Assigned task: When you write out the entries, keep every line exactly as it appears.

Source data:
------------------------------------
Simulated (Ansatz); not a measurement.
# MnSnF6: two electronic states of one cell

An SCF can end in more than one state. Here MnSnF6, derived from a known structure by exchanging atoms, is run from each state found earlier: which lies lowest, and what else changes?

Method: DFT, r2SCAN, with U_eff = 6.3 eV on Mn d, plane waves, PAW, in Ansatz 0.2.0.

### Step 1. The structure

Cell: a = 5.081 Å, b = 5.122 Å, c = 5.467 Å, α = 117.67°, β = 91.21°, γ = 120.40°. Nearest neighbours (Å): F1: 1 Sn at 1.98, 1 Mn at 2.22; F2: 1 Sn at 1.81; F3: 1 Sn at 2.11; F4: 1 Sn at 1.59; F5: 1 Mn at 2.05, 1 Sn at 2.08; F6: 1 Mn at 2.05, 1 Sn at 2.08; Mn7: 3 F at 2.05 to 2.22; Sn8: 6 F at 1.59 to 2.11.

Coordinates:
------------------------------------

Answer space:
Simulated (Ansatz); not a measurement.
# MnSnF6: two electronic states of one cell

An SCF can end in more than one state. Here MnSnF6, derived from a known structure by exchanging atoms, is run from each state found earlier: which lies lowest, and what else changes?

Method: DFT, r2SCAN, with U_eff = 6.3 eV on Mn d, plane waves, PAW, in Ansatz 0.2.0.

### Step 1. The structure

Cell: a = 5.081 Å, b = 5.122 Å, c = 5.467 Å, α = 117.67°, β = 91.21°, γ = 120.40°. Nearest neighbours (Å): F1: 1 Sn at 1.98, 1 Mn at 2.22; F2: 1 Sn at 1.81; F3: 1 Sn at 2.11; F4: 1 Sn at 1.59; F5: 1 Mn at 2.05, 1 Sn at 2.08; F6: 1 Mn at 2.05, 1 Sn at 2.08; Mn7: 3 F at 2.05 to 2.22; Sn8: 6 F at 1.59 to 2.11.

Coordinates:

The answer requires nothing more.